→ Work item:
Retype, without any change, the first line of the records and every line after it through the one containing "- Spin: not polarised".

= Beginning of Section =

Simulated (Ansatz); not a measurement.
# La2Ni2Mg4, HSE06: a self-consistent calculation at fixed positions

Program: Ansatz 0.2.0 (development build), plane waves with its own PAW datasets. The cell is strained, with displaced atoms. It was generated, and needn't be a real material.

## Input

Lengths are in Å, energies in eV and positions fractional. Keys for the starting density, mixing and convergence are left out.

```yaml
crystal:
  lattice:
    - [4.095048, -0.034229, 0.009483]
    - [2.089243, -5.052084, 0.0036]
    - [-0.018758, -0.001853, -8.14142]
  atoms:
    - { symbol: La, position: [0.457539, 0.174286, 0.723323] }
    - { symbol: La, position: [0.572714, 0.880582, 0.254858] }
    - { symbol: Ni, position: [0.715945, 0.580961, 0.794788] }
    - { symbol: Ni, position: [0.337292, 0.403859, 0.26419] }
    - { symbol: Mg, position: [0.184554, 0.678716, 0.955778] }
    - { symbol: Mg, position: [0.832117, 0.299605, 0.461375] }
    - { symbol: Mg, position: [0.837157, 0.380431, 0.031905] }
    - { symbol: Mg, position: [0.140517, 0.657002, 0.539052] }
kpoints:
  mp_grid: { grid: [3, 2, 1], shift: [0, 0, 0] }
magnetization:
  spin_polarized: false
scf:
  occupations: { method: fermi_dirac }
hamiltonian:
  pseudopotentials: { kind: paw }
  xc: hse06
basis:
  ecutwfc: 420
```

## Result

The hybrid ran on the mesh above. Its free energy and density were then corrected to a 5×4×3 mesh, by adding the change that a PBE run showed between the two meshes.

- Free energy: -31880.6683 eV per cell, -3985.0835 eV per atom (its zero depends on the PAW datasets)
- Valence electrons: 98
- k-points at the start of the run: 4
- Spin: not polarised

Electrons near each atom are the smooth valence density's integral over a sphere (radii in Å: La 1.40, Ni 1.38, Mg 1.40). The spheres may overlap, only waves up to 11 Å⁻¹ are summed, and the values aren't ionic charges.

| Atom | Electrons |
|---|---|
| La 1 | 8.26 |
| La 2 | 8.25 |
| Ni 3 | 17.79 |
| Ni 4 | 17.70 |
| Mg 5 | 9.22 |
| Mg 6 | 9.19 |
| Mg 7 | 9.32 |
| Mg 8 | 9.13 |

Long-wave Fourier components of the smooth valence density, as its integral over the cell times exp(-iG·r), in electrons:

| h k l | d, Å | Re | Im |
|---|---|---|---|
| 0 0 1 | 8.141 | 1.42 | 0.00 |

= End of Section =

→ Exercise result:
Simulated (Ansatz); not a measurement.
# La2Ni2Mg4, HSE06: a self-consistent calculation at fixed positions

Program: Ansatz 0.2.0 (development build), plane waves with its own PAW datasets. The cell is strained, with displaced atoms. It was generated, and needn't be a real material.

## Input

Lengths are in Å, energies in eV and positions fractional. Keys for the starting density, mixing and convergence are left out.

```yaml
crystal:
  lattice:
    - [4.095048, -0.034229, 0.009483]
    - [2.089243, -5.052084, 0.0036]
    - [-0.018758, -0.001853, -8.14142]
  atoms:
    - { symbol: La, position: [0.457539, 0.174286, 0.723323] }
    - { symbol: La, position: [0.572714, 0.880582, 0.254858] }
    - { symbol: Ni, position: [0.715945, 0.580961, 0.794788] }
    - { symbol: Ni, position: [0.337292, 0.403859, 0.26419] }
    - { symbol: Mg, position: [0.184554, 0.678716, 0.955778] }
    - { symbol: Mg, position: [0.832117, 0.299605, 0.461375] }
    - { symbol: Mg, position: [0.837157, 0.380431, 0.031905] }
    - { symbol: Mg, position: [0.140517, 0.657002, 0.539052] }
kpoints:
  mp_grid: { grid: [3, 2, 1], shift: [0, 0, 0] }
magnetization:
  spin_polarized: false
scf:
  occupations: { method: fermi_dirac }
hamiltonian:
  pseudopotentials: { kind: paw }
  xc: hse06
basis:
  ecutwfc: 420
```

## Result

The hybrid ran on the mesh above. Its free energy and density were then corrected to a 5×4×3 mesh, by adding the change that a PBE run showed between the two meshes.

- Free energy: -31880.6683 eV per cell, -3985.0835 eV per atom (its zero depends on the PAW datasets)
- Valence electrons: 98
- k-points at the start of the run: 4
- Spin: not polarised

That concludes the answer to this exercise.